- Opening Delimiter -

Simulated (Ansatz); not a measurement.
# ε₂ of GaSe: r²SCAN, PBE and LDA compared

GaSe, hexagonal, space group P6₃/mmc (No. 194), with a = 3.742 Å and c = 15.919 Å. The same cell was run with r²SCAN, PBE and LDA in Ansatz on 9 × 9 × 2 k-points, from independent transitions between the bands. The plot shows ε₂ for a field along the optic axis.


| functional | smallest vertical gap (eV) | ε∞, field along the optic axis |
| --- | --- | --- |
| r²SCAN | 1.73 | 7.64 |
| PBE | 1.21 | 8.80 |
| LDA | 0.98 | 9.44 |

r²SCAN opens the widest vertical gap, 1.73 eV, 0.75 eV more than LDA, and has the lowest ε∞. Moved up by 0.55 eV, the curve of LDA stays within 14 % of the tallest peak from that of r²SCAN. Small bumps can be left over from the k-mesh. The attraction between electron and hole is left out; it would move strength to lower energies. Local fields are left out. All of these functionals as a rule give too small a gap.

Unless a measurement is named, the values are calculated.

- Closing Delimiter -

Assigned task: From the first line to the last, retype the records exactly.

Your response:
Simulated (Ansatz); not a measurement.
# ε₂ of GaSe: r²SCAN, PBE and LDA compared

GaSe, hexagonal, space group P6₃/mmc (No. 194), with a = 3.742 Å and c = 15.919 Å. The same cell was run with r²SCAN, PBE and LDA in Ansatz on 9 × 9 × 2 k-points, from independent transitions between the bands. The plot shows ε₂ for a field along the optic axis.


| functional | smallest vertical gap (eV) | ε∞, field along the optic axis |
| --- | --- | --- |
| r²SCAN | 1.73 | 7.64 |
| PBE | 1.21 | 8.80 |
| LDA | 0.98 | 9.44 |

r²SCAN opens the widest vertical gap, 1.73 eV, 0.75 eV more than LDA, and has the lowest ε∞. Moved up by 0.55 eV, the curve of LDA stays within 14 % of the tallest peak from that of r²SCAN. Small bumps can be left over from the k-mesh. The attraction between electron and hole is left out; it would move strength to lower energies. Local fields are left out. All of these functionals as a rule give too small a gap.

Unless a measurement is named, the values are calculated.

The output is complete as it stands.